• [Listed records]
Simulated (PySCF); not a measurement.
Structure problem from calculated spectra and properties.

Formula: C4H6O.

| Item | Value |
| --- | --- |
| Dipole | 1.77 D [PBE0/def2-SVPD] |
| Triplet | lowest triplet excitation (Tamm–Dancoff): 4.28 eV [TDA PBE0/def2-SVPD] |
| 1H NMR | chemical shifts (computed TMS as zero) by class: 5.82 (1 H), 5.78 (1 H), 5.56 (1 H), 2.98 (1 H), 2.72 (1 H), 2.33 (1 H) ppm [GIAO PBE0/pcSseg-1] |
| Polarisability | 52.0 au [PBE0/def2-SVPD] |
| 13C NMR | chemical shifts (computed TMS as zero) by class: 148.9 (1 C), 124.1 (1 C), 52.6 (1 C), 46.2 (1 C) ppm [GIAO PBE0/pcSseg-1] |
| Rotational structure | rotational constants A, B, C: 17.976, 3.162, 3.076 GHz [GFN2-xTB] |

• [Work task] Please write out the material word for word from its first line through the line holding "C) ppm [GIAO PBE0/pcSseg-1] |", including both, and no line past it.

• [Response]
Simulated (PySCF); not a measurement.
Structure problem from calculated spectra and properties.

Formula: C4H6O.

| Item | Value |
| --- | --- |
| Dipole | 1.77 D [PBE0/def2-SVPD] |
| Triplet | lowest triplet excitation (Tamm–Dancoff): 4.28 eV [TDA PBE0/def2-SVPD] |
| 1H NMR | chemical shifts (computed TMS as zero) by class: 5.82 (1 H), 5.78 (1 H), 5.56 (1 H), 2.98 (1 H), 2.72 (1 H), 2.33 (1 H) ppm [GIAO PBE0/pcSseg-1] |
| Polarisability | 52.0 au [PBE0/def2-SVPD] |
| 13C NMR | chemical shifts (computed TMS as zero) by class: 148.9 (1 C), 124.1 (1 C), 52.6 (1 C), 46.2 (1 C) ppm [GIAO PBE0/pcSseg-1] |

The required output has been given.